(REQUIREMENT)
Write out the lines from the top of the material through the line with "The database entry", exactly and with nothing added.

━━━━━━

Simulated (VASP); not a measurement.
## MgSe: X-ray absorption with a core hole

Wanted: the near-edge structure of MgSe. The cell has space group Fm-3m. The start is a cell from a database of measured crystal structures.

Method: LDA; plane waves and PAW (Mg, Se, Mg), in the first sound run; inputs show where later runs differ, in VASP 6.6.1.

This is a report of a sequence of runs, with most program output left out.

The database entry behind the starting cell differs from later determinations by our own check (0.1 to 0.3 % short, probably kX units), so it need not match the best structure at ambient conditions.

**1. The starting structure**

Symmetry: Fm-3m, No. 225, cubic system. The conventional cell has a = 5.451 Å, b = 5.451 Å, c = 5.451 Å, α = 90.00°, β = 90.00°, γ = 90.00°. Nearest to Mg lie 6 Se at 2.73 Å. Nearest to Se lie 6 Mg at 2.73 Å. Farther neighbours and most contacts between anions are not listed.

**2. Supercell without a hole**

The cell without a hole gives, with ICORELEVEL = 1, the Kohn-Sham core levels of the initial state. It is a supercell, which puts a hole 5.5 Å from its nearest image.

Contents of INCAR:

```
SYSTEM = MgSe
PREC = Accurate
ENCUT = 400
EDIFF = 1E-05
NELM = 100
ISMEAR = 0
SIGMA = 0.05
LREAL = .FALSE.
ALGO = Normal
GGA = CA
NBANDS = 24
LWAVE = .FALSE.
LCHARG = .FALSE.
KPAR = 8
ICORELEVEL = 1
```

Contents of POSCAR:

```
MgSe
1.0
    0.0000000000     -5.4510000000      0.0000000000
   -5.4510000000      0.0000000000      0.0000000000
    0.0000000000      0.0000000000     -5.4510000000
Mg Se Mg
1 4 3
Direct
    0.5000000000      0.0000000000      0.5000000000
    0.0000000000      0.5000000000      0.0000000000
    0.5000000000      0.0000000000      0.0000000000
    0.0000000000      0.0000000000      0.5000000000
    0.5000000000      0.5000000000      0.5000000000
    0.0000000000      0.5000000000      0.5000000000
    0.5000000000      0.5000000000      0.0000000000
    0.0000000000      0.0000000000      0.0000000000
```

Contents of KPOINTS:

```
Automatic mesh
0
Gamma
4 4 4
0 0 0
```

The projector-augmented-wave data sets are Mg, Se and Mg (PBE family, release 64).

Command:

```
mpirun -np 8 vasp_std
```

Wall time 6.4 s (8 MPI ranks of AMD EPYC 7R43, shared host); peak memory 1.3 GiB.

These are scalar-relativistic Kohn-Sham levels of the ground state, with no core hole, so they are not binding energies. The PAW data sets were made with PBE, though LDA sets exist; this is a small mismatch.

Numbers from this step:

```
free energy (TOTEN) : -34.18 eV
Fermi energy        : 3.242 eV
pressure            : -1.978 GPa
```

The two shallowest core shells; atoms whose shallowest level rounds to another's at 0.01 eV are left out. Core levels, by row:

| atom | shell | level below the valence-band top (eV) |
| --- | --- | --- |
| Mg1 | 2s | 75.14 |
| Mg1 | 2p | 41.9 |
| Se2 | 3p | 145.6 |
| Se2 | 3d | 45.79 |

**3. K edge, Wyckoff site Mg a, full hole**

━━━━━━

(REPLY)
Simulated (VASP); not a measurement.
## MgSe: X-ray absorption with a core hole

Wanted: the near-edge structure of MgSe. The cell has space group Fm-3m. The start is a cell from a database of measured crystal structures.

Method: LDA; plane waves and PAW (Mg, Se, Mg), in the first sound run; inputs show where later runs differ, in VASP 6.6.1.

This is a report of a sequence of runs, with most program output left out.

The database entry behind the starting cell differs from later determinations by our own check (0.1 to 0.3 % short, probably kX units), so it need not match the best structure at ambient conditions.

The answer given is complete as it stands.